*** Data records Section Begins ***
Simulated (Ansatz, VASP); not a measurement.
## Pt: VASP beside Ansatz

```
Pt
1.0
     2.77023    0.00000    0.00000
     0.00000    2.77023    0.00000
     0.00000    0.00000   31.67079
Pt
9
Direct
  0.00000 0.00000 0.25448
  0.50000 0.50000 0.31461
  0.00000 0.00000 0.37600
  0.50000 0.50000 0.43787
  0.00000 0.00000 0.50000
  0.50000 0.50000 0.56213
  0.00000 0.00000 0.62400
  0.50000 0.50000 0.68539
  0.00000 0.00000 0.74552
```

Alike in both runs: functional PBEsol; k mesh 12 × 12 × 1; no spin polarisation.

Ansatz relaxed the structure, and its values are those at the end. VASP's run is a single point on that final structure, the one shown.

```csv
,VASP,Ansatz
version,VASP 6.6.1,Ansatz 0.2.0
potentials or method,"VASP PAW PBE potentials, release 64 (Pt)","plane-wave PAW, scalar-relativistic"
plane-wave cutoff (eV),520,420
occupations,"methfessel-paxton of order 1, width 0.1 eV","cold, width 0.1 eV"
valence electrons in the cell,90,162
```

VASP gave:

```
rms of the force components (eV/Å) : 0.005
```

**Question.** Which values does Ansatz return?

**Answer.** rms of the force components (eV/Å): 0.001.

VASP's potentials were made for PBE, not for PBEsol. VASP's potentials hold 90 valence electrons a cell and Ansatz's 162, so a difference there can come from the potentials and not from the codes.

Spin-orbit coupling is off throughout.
*** Data records Section Ends ***

_Assigned task_. Beginning with the very first line of the material, please return exactly each line down to and including the one with "VASP's potentials were".

_Answer area_.
Simulated (Ansatz, VASP); not a measurement.
## Pt: VASP beside Ansatz

```
Pt
1.0
     2.77023    0.00000    0.00000
     0.00000    2.77023    0.00000
     0.00000    0.00000   31.67079
Pt
9
Direct
  0.00000 0.00000 0.25448
  0.50000 0.50000 0.31461
  0.00000 0.00000 0.37600
  0.50000 0.50000 0.43787
  0.00000 0.00000 0.50000
  0.50000 0.50000 0.56213
  0.00000 0.00000 0.62400
  0.50000 0.50000 0.68539
  0.00000 0.00000 0.74552
```

Alike in both runs: functional PBEsol; k mesh 12 × 12 × 1; no spin polarisation.

Ansatz relaxed the structure, and its values are those at the end. VASP's run is a single point on that final structure, the one shown.

```csv
,VASP,Ansatz
version,VASP 6.6.1,Ansatz 0.2.0
potentials or method,"VASP PAW PBE potentials, release 64 (Pt)","plane-wave PAW, scalar-relativistic"
plane-wave cutoff (eV),520,420
occupations,"methfessel-paxton of order 1, width 0.1 eV","cold, width 0.1 eV"
valence electrons in the cell,90,162
```

VASP gave:

```
rms of the force components (eV/Å) : 0.005
```

**Question.** Which values does Ansatz return?

**Answer.** rms of the force components (eV/Å): 0.001.

VASP's potentials were made for PBE, not for PBEsol. VASP's potentials hold 90 valence electrons a cell and Ansatz's 162, so a difference there can come from the potentials and not from the codes.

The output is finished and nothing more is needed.